### Brief
Retype all of the lines below with no changes.

-------- Raw data

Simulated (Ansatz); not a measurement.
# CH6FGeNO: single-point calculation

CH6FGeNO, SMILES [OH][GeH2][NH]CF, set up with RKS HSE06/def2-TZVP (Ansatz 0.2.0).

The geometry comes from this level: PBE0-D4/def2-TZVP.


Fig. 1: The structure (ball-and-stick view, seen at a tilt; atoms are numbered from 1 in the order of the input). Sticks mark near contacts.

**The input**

----------------

### Solution
Simulated (Ansatz); not a measurement.
# CH6FGeNO: single-point calculation

CH6FGeNO, SMILES [OH][GeH2][NH]CF, set up with RKS HSE06/def2-TZVP (Ansatz 0.2.0).

The geometry comes from this level: PBE0-D4/def2-TZVP.


Fig. 1: The structure (ball-and-stick view, seen at a tilt; atoms are numbered from 1 in the order of the input). Sticks mark near contacts.

**The input**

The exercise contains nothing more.